Extracted information
-*-
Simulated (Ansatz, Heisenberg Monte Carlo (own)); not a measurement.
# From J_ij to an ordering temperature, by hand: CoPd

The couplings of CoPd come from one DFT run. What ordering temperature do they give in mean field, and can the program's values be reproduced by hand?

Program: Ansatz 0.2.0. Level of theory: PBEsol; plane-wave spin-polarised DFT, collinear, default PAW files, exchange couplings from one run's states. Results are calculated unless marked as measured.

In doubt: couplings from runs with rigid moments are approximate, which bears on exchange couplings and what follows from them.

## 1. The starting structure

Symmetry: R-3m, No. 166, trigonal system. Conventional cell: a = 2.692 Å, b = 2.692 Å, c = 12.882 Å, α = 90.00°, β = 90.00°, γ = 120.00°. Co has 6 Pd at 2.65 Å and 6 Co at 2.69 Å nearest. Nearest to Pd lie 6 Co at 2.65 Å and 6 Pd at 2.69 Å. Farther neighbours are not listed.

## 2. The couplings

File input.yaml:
-*-

Work item
Everything above from the line with "## 1. The starting structure" to the line with "## 2. The couplings", both included, must be repeated exactly, and nothing outside that range.

Answer box
## 1. The starting structure

Symmetry: R-3m, No. 166, trigonal system. Conventional cell: a = 2.692 Å, b = 2.692 Å, c = 12.882 Å, α = 90.00°, β = 90.00°, γ = 120.00°. Co has 6 Pd at 2.65 Å and 6 Co at 2.69 Å nearest. Nearest to Pd lie 6 Co at 2.65 Å and 6 Pd at 2.69 Å. Farther neighbours are not listed.

## 2. The couplings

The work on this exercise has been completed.